• **Brief**: Among the entries below, one line contains "# Si (ordered" and another contains "Ansatz 0.2.0; DFT". Transcribe those two lines and every line between them, exactly.

• **The data**:
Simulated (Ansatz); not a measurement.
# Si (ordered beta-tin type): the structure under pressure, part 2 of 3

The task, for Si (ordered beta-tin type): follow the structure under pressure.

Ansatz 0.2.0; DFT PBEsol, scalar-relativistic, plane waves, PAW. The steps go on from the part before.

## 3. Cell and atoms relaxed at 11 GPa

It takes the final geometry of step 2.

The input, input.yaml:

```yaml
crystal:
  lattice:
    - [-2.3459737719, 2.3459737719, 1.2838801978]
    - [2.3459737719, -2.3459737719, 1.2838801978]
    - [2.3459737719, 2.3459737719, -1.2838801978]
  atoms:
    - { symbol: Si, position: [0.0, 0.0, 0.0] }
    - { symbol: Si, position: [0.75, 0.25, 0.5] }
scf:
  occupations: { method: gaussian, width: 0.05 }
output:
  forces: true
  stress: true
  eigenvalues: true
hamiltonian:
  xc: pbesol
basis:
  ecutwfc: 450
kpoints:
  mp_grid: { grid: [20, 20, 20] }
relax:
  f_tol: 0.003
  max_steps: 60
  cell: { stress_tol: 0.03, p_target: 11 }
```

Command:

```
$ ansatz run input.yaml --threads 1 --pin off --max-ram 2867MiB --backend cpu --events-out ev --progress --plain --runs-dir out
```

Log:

• **Task output**:
# Si (ordered beta-tin type): the structure under pressure, part 2 of 3

The task, for Si (ordered beta-tin type): follow the structure under pressure.

Ansatz 0.2.0; DFT PBEsol, scalar-relativistic, plane waves, PAW. The steps go on from the part before.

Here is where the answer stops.